§ Task item: Set down the material exactly. Keep every line.

————
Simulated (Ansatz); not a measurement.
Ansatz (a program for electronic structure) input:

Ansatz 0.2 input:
————

§ Written answer:
Simulated (Ansatz); not a measurement.
Ansatz (a program for electronic structure) input:

Ansatz 0.2 input:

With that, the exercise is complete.